Write out exactly the lines of the entries below, from the first through the line containing "au [CAM-B3LYP/def2-SVPD] |", and nothing beyond them.

********

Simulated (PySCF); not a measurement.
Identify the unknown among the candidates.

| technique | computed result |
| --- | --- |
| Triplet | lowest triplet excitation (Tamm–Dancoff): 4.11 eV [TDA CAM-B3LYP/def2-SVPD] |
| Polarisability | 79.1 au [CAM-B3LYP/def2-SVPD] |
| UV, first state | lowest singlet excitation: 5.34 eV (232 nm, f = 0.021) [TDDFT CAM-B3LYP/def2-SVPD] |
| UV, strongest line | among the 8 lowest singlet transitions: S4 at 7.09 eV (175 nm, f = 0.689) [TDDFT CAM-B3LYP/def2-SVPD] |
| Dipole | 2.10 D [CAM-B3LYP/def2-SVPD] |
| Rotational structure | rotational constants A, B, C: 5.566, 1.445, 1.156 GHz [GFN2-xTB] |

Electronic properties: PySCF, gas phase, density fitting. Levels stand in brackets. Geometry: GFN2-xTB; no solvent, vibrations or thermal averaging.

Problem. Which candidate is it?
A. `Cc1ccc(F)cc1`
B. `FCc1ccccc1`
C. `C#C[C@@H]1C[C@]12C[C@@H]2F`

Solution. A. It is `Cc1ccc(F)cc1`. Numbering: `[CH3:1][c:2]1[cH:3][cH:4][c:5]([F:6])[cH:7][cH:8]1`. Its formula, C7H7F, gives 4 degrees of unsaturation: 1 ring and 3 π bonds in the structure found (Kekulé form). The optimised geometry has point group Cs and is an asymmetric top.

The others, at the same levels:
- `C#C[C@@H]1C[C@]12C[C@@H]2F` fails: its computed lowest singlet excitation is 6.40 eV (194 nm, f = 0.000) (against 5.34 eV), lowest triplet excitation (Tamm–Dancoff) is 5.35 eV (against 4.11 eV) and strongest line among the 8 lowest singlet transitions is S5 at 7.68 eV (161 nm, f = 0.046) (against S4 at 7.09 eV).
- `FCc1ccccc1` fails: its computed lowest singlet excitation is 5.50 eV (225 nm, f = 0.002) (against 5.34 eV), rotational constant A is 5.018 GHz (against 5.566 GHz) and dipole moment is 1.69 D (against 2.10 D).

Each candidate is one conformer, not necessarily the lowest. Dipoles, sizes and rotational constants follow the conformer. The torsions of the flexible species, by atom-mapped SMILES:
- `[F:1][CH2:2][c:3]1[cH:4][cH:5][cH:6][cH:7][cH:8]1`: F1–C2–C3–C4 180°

********

## RESPONSE BOX
Simulated (PySCF); not a measurement.
Identify the unknown among the candidates.

| technique | computed result |
| --- | --- |
| Triplet | lowest triplet excitation (Tamm–Dancoff): 4.11 eV [TDA CAM-B3LYP/def2-SVPD] |
| Polarisability | 79.1 au [CAM-B3LYP/def2-SVPD] |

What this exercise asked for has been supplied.